Send back every record word for word, with nothing missing.

** SOURCE MATERIAL follows **
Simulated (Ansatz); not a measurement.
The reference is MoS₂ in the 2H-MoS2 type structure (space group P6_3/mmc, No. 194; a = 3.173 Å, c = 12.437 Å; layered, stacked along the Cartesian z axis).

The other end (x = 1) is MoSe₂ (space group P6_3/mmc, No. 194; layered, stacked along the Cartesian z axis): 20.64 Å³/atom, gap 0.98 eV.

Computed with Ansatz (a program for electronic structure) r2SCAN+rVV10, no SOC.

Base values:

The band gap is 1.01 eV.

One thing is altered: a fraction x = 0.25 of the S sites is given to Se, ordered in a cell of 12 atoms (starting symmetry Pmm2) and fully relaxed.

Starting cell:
** End of SOURCE MATERIAL **

■ TASK OUTPUT
Simulated (Ansatz); not a measurement.
The reference is MoS₂ in the 2H-MoS2 type structure (space group P6_3/mmc, No. 194; a = 3.173 Å, c = 12.437 Å; layered, stacked along the Cartesian z axis).

The other end (x = 1) is MoSe₂ (space group P6_3/mmc, No. 194; layered, stacked along the Cartesian z axis): 20.64 Å³/atom, gap 0.98 eV.

Computed with Ansatz (a program for electronic structure) r2SCAN+rVV10, no SOC.

Base values:

The band gap is 1.01 eV.

One thing is altered: a fraction x = 0.25 of the S sites is given to Se, ordered in a cell of 12 atoms (starting symmetry Pmm2) and fully relaxed.

Starting cell:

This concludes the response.